■ Assigned task: Exactly as they appear below, repeat the lines from the one with "No solid was allowed to form." through the one with "Result: HCO3- 92 %, CO2 7.2 % of the C.", and no others.

■ Data to examine:
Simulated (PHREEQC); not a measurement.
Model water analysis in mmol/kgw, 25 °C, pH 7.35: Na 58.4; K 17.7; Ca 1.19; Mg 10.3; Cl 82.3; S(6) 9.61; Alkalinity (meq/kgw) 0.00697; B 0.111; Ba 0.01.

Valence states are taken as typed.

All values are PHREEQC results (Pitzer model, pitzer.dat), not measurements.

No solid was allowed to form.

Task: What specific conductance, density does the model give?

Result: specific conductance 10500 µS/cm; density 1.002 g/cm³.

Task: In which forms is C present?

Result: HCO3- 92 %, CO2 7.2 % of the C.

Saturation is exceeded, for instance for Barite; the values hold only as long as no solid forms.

■ Response area:
No solid was allowed to form.

Task: What specific conductance, density does the model give?

Result: specific conductance 10500 µS/cm; density 1.002 g/cm³.

Task: In which forms is C present?

Result: HCO3- 92 %, CO2 7.2 % of the C.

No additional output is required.